» **WORK REQUEST**
Give back exactly the lines of the entries below from the line with "The plot shows" to the line with "to which orbital?**", inclusive, and only those.

SUPPLIED MATERIAL START

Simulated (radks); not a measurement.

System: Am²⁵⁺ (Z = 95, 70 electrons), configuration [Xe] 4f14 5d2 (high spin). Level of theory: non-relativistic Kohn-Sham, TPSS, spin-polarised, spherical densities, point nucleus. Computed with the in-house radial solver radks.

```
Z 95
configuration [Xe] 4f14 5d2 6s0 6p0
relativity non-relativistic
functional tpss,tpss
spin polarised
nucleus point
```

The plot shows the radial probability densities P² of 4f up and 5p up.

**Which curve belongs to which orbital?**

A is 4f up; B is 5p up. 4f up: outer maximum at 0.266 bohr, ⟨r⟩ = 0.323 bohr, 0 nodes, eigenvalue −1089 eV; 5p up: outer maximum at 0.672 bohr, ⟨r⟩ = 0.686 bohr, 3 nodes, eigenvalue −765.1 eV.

SUPPLIED MATERIAL END

» **RESPONSE AREA**
The plot shows the radial probability densities P² of 4f up and 5p up.

**Which curve belongs to which orbital?**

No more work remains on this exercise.